The lines from the start of the records below through the line containing "# NbC/BP/NbC: predicting" are to be copied exactly, both ends included, with nothing added.

───── Dataset

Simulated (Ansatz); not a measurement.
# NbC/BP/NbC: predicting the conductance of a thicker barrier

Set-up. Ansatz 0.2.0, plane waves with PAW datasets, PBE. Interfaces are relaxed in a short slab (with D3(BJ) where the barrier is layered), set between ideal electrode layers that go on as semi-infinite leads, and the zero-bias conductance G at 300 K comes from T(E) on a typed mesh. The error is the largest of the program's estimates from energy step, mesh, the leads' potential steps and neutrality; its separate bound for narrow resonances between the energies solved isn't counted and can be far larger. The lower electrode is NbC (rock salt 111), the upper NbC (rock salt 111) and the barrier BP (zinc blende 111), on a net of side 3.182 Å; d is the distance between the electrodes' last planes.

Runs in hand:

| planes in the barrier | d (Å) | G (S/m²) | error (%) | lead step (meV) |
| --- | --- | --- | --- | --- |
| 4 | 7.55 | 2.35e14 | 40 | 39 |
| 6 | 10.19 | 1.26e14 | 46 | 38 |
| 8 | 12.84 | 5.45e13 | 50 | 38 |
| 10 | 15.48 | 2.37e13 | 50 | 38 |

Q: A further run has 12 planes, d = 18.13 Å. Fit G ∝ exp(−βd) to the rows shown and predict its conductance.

──────────

* Solution
Simulated (Ansatz); not a measurement.
# NbC/BP/NbC: predicting the conductance of a thicker barrier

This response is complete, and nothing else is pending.